Assignment → Each line from the start of the listing below through the line containing "Answer. O3 moves" should be reproduced exactly, with no others.

Provided information →
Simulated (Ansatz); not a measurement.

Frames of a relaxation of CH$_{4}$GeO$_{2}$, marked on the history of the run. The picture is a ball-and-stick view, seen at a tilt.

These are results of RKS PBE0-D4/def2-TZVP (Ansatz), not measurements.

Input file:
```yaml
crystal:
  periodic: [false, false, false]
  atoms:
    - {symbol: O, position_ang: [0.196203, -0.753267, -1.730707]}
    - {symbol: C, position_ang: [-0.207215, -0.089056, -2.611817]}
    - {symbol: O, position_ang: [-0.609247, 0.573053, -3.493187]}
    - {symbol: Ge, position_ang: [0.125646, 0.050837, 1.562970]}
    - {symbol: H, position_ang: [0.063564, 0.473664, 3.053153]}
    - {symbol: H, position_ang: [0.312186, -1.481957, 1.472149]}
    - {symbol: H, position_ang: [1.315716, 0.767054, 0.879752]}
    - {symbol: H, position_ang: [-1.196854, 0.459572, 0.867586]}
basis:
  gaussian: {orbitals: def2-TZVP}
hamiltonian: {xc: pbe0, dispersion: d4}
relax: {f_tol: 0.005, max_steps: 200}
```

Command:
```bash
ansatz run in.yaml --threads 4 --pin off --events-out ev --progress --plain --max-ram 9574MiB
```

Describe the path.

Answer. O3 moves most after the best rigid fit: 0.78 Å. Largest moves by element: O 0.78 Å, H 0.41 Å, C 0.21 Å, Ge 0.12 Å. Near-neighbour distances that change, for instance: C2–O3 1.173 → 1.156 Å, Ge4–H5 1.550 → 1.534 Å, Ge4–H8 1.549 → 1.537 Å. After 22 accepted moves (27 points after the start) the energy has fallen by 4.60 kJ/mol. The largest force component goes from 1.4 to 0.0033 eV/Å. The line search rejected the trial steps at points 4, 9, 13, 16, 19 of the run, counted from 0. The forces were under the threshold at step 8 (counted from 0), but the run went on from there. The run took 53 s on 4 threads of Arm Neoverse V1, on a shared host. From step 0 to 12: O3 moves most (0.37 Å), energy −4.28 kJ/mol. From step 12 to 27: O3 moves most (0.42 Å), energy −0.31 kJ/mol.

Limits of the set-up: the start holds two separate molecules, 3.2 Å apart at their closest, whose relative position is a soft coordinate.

Task result →
Simulated (Ansatz); not a measurement.

Frames of a relaxation of CH$_{4}$GeO$_{2}$, marked on the history of the run. The picture is a ball-and-stick view, seen at a tilt.

These are results of RKS PBE0-D4/def2-TZVP (Ansatz), not measurements.

Input file:
```yaml
crystal:
  periodic: [false, false, false]
  atoms:
    - {symbol: O, position_ang: [0.196203, -0.753267, -1.730707]}
    - {symbol: C, position_ang: [-0.207215, -0.089056, -2.611817]}
    - {symbol: O, position_ang: [-0.609247, 0.573053, -3.493187]}
    - {symbol: Ge, position_ang: [0.125646, 0.050837, 1.562970]}
    - {symbol: H, position_ang: [0.063564, 0.473664, 3.053153]}
    - {symbol: H, position_ang: [0.312186, -1.481957, 1.472149]}
    - {symbol: H, position_ang: [1.315716, 0.767054, 0.879752]}
    - {symbol: H, position_ang: [-1.196854, 0.459572, 0.867586]}
basis:
  gaussian: {orbitals: def2-TZVP}
hamiltonian: {xc: pbe0, dispersion: d4}
relax: {f_tol: 0.005, max_steps: 200}
```

Command:
```bash
ansatz run in.yaml --threads 4 --pin off --events-out ev --progress --plain --max-ram 9574MiB
```

Describe the path.

Answer. O3 moves most after the best rigid fit: 0.78 Å. Largest moves by element: O 0.78 Å, H 0.41 Å, C 0.21 Å, Ge 0.12 Å. Near-neighbour distances that change, for instance: C2–O3 1.173 → 1.156 Å, Ge4–H5 1.550 → 1.534 Å, Ge4–H8 1.549 → 1.537 Å. After 22 accepted moves (27 points after the start) the energy has fallen by 4.60 kJ/mol. The largest force component goes from 1.4 to 0.0033 eV/Å. The line search rejected the trial steps at points 4, 9, 13, 16, 19 of the run, counted from 0. The forces were under the threshold at step 8 (counted from 0), but the run went on from there. The run took 53 s on 4 threads of Arm Neoverse V1, on a shared host. From step 0 to 12: O3 moves most (0.37 Å), energy −4.28 kJ/mol. From step 12 to 27: O3 moves most (0.42 Å), energy −0.31 kJ/mol.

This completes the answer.